*Work task*: Give back exactly the lines that run from the beginning of the entries to the line containing "20×20×20 points |", both included, and nothing else.

......

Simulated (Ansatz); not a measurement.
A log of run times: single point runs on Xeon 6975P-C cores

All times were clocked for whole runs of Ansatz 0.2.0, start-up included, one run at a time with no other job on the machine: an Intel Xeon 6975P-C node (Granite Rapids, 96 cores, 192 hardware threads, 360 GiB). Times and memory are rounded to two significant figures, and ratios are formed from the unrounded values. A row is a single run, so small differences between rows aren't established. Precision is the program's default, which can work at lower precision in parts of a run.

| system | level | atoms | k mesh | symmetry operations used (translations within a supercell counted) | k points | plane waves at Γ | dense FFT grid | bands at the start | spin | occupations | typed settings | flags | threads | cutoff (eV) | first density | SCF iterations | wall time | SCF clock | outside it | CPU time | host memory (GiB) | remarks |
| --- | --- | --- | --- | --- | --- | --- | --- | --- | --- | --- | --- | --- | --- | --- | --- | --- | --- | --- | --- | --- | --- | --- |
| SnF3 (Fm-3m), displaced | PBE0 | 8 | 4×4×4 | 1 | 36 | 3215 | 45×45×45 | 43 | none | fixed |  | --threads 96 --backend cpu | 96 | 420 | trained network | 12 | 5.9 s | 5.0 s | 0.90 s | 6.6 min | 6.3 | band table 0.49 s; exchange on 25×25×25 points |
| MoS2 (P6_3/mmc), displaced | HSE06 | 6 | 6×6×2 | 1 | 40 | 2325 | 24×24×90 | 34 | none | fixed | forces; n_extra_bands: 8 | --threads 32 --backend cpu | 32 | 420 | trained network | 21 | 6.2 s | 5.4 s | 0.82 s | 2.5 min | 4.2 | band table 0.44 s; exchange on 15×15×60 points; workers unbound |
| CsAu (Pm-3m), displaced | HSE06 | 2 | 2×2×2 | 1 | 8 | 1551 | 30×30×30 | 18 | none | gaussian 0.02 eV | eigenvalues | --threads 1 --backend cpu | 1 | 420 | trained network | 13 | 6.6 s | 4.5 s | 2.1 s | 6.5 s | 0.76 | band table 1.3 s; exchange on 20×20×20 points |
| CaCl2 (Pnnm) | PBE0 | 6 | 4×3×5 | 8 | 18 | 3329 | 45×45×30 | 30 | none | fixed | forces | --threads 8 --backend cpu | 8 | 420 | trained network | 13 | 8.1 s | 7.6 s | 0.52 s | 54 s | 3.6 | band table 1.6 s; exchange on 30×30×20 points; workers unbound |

......

*Task response*:
Simulated (Ansatz); not a measurement.
A log of run times: single point runs on Xeon 6975P-C cores

All times were clocked for whole runs of Ansatz 0.2.0, start-up included, one run at a time with no other job on the machine: an Intel Xeon 6975P-C node (Granite Rapids, 96 cores, 192 hardware threads, 360 GiB). Times and memory are rounded to two significant figures, and ratios are formed from the unrounded values. A row is a single run, so small differences between rows aren't established. Precision is the program's default, which can work at lower precision in parts of a run.

| system | level | atoms | k mesh | symmetry operations used (translations within a supercell counted) | k points | plane waves at Γ | dense FFT grid | bands at the start | spin | occupations | typed settings | flags | threads | cutoff (eV) | first density | SCF iterations | wall time | SCF clock | outside it | CPU time | host memory (GiB) | remarks |
| --- | --- | --- | --- | --- | --- | --- | --- | --- | --- | --- | --- | --- | --- | --- | --- | --- | --- | --- | --- | --- | --- | --- |
| SnF3 (Fm-3m), displaced | PBE0 | 8 | 4×4×4 | 1 | 36 | 3215 | 45×45×45 | 43 | none | fixed |  | --threads 96 --backend cpu | 96 | 420 | trained network | 12 | 5.9 s | 5.0 s | 0.90 s | 6.6 min | 6.3 | band table 0.49 s; exchange on 25×25×25 points |
| MoS2 (P6_3/mmc), displaced | HSE06 | 6 | 6×6×2 | 1 | 40 | 2325 | 24×24×90 | 34 | none | fixed | forces; n_extra_bands: 8 | --threads 32 --backend cpu | 32 | 420 | trained network | 21 | 6.2 s | 5.4 s | 0.82 s | 2.5 min | 4.2 | band table 0.44 s; exchange on 15×15×60 points; workers unbound |
| CsAu (Pm-3m), displaced | HSE06 | 2 | 2×2×2 | 1 | 8 | 1551 | 30×30×30 | 18 | none | gaussian 0.02 eV | eigenvalues | --threads 1 --backend cpu | 1 | 420 | trained network | 13 | 6.6 s | 4.5 s | 2.1 s | 6.5 s | 0.76 | band table 1.3 s; exchange on 20×20×20 points |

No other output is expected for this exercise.